• **AVAILABLE DATA**
== Segment start ==
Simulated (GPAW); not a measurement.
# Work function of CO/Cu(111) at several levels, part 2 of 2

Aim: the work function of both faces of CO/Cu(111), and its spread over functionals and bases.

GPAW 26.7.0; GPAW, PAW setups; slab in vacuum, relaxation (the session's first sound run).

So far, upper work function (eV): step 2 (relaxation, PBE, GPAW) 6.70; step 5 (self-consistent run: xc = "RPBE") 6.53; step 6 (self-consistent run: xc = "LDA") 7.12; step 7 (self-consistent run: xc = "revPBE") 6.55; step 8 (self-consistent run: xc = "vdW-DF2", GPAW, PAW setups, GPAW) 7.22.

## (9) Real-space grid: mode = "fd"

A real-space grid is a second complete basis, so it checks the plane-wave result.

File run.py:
== Segment end ==

• **BRIEF**
From the entries above, return exactly the line containing "So far, upper", the line containing "A real-space grid", and all lines between, and nothing else.

• **EXPECTED ANSWER**
So far, upper work function (eV): step 2 (relaxation, PBE, GPAW) 6.70; step 5 (self-consistent run: xc = "RPBE") 6.53; step 6 (self-consistent run: xc = "LDA") 7.12; step 7 (self-consistent run: xc = "revPBE") 6.55; step 8 (self-consistent run: xc = "vdW-DF2", GPAW, PAW setups, GPAW) 7.22.

## (9) Real-space grid: mode = "fd"

A real-space grid is a second complete basis, so it checks the plane-wave result.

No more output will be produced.